## Excerpted data
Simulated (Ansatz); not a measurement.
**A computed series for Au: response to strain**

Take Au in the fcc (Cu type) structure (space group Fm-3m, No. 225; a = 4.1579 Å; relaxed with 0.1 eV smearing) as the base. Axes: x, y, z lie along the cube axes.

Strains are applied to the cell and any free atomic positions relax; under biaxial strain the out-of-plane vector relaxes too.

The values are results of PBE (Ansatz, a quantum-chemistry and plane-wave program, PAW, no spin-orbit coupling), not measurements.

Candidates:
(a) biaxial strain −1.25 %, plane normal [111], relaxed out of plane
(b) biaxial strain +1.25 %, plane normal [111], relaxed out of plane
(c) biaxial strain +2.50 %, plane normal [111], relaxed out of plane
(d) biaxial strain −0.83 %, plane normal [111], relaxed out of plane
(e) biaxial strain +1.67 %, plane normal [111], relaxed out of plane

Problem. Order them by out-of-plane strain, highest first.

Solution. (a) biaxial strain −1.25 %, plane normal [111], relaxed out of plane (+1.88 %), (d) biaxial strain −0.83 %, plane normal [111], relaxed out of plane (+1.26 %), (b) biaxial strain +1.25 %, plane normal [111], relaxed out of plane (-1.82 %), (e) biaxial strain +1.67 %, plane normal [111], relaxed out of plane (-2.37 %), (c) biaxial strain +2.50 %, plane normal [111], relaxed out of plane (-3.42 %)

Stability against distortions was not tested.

## Work item
Stop after the line containing "Take Au in the": print exactly the lines from the start of the entries above up to it, that line included.

## Task solution
Simulated (Ansatz); not a measurement.
**A computed series for Au: response to strain**

Take Au in the fcc (Cu type) structure (space group Fm-3m, No. 225; a = 4.1579 Å; relaxed with 0.1 eV smearing) as the base. Axes: x, y, z lie along the cube axes.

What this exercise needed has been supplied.